* [Given records]
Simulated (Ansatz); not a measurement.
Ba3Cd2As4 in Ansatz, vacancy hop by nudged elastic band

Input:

* [Work task] After reading the data above, print it all again exactly.

* [Expected answer]
Simulated (Ansatz); not a measurement.
Ba3Cd2As4 in Ansatz, vacancy hop by nudged elastic band

Input:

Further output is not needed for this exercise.